▶ **Supplied data**:
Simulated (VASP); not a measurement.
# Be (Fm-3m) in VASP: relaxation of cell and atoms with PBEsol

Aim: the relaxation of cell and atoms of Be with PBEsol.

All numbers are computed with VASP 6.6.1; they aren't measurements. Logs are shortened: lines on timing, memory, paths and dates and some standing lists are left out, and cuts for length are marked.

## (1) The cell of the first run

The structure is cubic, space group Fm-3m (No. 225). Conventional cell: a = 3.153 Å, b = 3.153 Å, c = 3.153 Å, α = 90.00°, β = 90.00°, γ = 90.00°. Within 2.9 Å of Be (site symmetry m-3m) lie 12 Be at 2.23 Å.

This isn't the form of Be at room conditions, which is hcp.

▶ **Work item**:
Each record above should be output again exactly.

▶ **Result**:
Simulated (VASP); not a measurement.
# Be (Fm-3m) in VASP: relaxation of cell and atoms with PBEsol

Aim: the relaxation of cell and atoms of Be with PBEsol.

All numbers are computed with VASP 6.6.1; they aren't measurements. Logs are shortened: lines on timing, memory, paths and dates and some standing lists are left out, and cuts for length are marked.

## (1) The cell of the first run

The structure is cubic, space group Fm-3m (No. 225). Conventional cell: a = 3.153 Å, b = 3.153 Å, c = 3.153 Å, α = 90.00°, β = 90.00°, γ = 90.00°. Within 2.9 Å of Be (site symmetry m-3m) lie 12 Be at 2.23 Å.

This isn't the form of Be at room conditions, which is hcp.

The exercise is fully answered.